> _INFORMATION SUPPLIED_:
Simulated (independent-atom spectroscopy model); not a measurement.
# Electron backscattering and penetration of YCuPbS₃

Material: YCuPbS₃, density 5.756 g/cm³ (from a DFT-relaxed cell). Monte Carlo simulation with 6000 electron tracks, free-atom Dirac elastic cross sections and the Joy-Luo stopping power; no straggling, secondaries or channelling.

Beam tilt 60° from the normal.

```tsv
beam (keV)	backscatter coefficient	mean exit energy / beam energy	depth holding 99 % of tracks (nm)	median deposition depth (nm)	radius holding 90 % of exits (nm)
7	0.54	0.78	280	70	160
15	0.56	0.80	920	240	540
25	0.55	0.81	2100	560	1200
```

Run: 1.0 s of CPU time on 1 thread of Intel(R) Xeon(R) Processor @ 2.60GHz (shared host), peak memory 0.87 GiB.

> _REQUIRED ACTION_:
Line by line, print the records above exactly as they stand.

> _ANSWER SECTION_:
Simulated (independent-atom spectroscopy model); not a measurement.
# Electron backscattering and penetration of YCuPbS₃

Material: YCuPbS₃, density 5.756 g/cm³ (from a DFT-relaxed cell). Monte Carlo simulation with 6000 electron tracks, free-atom Dirac elastic cross sections and the Joy-Luo stopping power; no straggling, secondaries or channelling.

Beam tilt 60° from the normal.

```tsv
beam (keV)	backscatter coefficient	mean exit energy / beam energy	depth holding 99 % of tracks (nm)	median deposition depth (nm)	radius holding 90 % of exits (nm)
7	0.54	0.78	280	70	160
15	0.56	0.80	920	240	540
25	0.55	0.81	2100	560	1200
```

Run: 1.0 s of CPU time on 1 thread of Intel(R) Xeon(R) Processor @ 2.60GHz (shared host), peak memory 0.87 GiB.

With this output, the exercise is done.